Content starts

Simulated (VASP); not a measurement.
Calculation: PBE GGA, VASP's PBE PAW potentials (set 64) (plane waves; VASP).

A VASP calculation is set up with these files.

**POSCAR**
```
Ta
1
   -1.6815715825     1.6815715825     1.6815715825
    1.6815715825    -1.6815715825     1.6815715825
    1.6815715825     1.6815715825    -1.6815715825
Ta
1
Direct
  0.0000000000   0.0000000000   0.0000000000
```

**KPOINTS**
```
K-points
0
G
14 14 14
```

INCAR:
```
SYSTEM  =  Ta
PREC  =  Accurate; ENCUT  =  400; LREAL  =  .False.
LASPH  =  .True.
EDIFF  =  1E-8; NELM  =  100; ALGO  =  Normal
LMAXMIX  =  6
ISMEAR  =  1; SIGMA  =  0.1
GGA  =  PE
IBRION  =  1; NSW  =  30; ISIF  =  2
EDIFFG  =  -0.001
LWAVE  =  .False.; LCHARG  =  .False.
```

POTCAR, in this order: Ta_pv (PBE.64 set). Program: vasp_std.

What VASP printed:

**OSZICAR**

Content ends

§ TASK ITEM: Everything in the listing above should be restated exactly.

§ ANSWER BOX:
Simulated (VASP); not a measurement.
Calculation: PBE GGA, VASP's PBE PAW potentials (set 64) (plane waves; VASP).

A VASP calculation is set up with these files.

**POSCAR**
```
Ta
1
   -1.6815715825     1.6815715825     1.6815715825
    1.6815715825    -1.6815715825     1.6815715825
    1.6815715825     1.6815715825    -1.6815715825
Ta
1
Direct
  0.0000000000   0.0000000000   0.0000000000
```

**KPOINTS**
```
K-points
0
G
14 14 14
```

INCAR:
```
SYSTEM  =  Ta
PREC  =  Accurate; ENCUT  =  400; LREAL  =  .False.
LASPH  =  .True.
EDIFF  =  1E-8; NELM  =  100; ALGO  =  Normal
LMAXMIX  =  6
ISMEAR  =  1; SIGMA  =  0.1
GGA  =  PE
IBRION  =  1; NSW  =  30; ISIF  =  2
EDIFFG  =  -0.001
LWAVE  =  .False.; LCHARG  =  .False.
```

POTCAR, in this order: Ta_pv (PBE.64 set). Program: vasp_std.

What VASP printed:

**OSZICAR**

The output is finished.